→ Brief:
All of the data is to be restated word for word.

━━━ Listed records
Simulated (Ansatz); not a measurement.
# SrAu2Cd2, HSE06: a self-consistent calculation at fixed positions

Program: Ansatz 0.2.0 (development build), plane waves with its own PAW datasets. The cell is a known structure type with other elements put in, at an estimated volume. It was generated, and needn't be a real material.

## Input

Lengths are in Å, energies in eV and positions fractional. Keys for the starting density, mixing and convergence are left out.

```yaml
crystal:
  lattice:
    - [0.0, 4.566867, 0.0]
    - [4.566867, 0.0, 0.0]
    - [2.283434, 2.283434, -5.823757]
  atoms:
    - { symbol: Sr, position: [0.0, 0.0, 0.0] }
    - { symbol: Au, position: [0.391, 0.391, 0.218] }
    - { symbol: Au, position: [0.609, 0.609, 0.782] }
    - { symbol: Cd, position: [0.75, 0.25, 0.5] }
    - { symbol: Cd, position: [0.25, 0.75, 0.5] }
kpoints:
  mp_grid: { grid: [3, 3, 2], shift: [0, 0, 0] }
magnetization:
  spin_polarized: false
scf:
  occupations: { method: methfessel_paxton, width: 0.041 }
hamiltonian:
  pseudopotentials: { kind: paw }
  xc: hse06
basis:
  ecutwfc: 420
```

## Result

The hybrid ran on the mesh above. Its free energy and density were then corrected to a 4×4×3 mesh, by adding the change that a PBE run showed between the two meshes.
━━━━━━

→ Exercise response:
Simulated (Ansatz); not a measurement.
# SrAu2Cd2, HSE06: a self-consistent calculation at fixed positions

Program: Ansatz 0.2.0 (development build), plane waves with its own PAW datasets. The cell is a known structure type with other elements put in, at an estimated volume. It was generated, and needn't be a real material.

## Input

Lengths are in Å, energies in eV and positions fractional. Keys for the starting density, mixing and convergence are left out.

```yaml
crystal:
  lattice:
    - [0.0, 4.566867, 0.0]
    - [4.566867, 0.0, 0.0]
    - [2.283434, 2.283434, -5.823757]
  atoms:
    - { symbol: Sr, position: [0.0, 0.0, 0.0] }
    - { symbol: Au, position: [0.391, 0.391, 0.218] }
    - { symbol: Au, position: [0.609, 0.609, 0.782] }
    - { symbol: Cd, position: [0.75, 0.25, 0.5] }
    - { symbol: Cd, position: [0.25, 0.75, 0.5] }
kpoints:
  mp_grid: { grid: [3, 3, 2], shift: [0, 0, 0] }
magnetization:
  spin_polarized: false
scf:
  occupations: { method: methfessel_paxton, width: 0.041 }
hamiltonian:
  pseudopotentials: { kind: paw }
  xc: hse06
basis:
  ecutwfc: 420
```

## Result

The hybrid ran on the mesh above. Its free energy and density were then corrected to a 4×4×3 mesh, by adding the change that a PBE run showed between the two meshes.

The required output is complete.